| Data under study |
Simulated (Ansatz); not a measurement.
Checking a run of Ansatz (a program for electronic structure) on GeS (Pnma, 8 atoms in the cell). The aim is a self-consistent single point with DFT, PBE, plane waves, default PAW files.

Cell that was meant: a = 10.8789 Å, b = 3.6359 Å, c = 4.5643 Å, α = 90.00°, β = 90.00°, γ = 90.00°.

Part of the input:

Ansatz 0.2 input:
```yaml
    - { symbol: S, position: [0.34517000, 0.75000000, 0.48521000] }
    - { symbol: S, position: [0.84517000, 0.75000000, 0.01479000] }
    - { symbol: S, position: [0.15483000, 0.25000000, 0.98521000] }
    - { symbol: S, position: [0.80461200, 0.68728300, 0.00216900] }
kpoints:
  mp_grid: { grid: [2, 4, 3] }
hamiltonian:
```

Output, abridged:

| Work instruction |
Copy exactly the lines above, starting at the opening line and finishing at the line in which "Checking a run" occurs.

| Written response |
Simulated (Ansatz); not a measurement.
Checking a run of Ansatz (a program for electronic structure) on GeS (Pnma, 8 atoms in the cell). The aim is a self-consistent single point with DFT, PBE, plane waves, default PAW files.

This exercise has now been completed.